************
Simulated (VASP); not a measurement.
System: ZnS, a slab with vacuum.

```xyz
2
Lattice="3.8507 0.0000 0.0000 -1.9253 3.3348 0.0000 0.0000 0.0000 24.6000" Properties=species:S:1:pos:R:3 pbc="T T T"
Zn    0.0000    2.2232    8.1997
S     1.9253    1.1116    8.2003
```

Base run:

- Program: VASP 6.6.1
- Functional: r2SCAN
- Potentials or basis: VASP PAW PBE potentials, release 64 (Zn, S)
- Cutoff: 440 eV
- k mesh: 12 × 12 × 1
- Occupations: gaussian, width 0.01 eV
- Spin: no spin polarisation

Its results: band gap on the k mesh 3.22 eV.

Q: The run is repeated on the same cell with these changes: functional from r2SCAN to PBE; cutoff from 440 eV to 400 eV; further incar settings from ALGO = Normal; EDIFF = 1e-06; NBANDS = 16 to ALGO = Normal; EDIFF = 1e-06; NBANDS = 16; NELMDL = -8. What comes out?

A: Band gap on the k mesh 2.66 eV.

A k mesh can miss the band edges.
************

### ASSIGNED TASK
Reproduce all of the material above without alteration.

### ANSWER AREA
Simulated (VASP); not a measurement.
System: ZnS, a slab with vacuum.

```xyz
2
Lattice="3.8507 0.0000 0.0000 -1.9253 3.3348 0.0000 0.0000 0.0000 24.6000" Properties=species:S:1:pos:R:3 pbc="T T T"
Zn    0.0000    2.2232    8.1997
S     1.9253    1.1116    8.2003
```

Base run:

- Program: VASP 6.6.1
- Functional: r2SCAN
- Potentials or basis: VASP PAW PBE potentials, release 64 (Zn, S)
- Cutoff: 440 eV
- k mesh: 12 × 12 × 1
- Occupations: gaussian, width 0.01 eV
- Spin: no spin polarisation

Its results: band gap on the k mesh 3.22 eV.

Q: The run is repeated on the same cell with these changes: functional from r2SCAN to PBE; cutoff from 440 eV to 400 eV; further incar settings from ALGO = Normal; EDIFF = 1e-06; NBANDS = 16 to ALGO = Normal; EDIFF = 1e-06; NBANDS = 16; NELMDL = -8. What comes out?

A: Band gap on the k mesh 2.66 eV.

A k mesh can miss the band edges.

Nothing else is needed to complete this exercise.